_ASSIGNED TASK_
Beginning with the first line of the material, set down each line exactly as written, up to and including the line with "# Yb2Zn4, r2SCAN".

[Opening MATERIAL SHOWN section]
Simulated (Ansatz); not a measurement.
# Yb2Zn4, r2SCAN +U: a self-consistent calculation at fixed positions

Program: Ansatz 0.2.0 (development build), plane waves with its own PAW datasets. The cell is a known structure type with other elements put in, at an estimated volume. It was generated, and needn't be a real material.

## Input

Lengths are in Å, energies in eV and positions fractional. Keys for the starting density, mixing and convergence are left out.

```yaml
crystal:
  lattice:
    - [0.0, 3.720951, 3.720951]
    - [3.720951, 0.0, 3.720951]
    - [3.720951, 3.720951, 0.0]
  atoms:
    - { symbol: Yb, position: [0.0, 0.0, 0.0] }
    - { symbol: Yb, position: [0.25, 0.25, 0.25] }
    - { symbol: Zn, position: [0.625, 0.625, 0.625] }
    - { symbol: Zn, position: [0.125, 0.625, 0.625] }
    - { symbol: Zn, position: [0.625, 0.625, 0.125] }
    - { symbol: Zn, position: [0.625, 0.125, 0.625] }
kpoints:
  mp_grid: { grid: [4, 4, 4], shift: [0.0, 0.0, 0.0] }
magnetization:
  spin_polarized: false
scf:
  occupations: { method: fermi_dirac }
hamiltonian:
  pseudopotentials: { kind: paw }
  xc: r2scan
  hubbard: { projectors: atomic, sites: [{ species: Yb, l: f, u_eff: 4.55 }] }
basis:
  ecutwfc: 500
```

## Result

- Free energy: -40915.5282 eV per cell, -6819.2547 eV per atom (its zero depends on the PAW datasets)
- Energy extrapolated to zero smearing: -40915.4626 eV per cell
[Closing MATERIAL SHOWN section]

_WRITTEN SOLUTION_
Simulated (Ansatz); not a measurement.
# Yb2Zn4, r2SCAN +U: a self-consistent calculation at fixed positions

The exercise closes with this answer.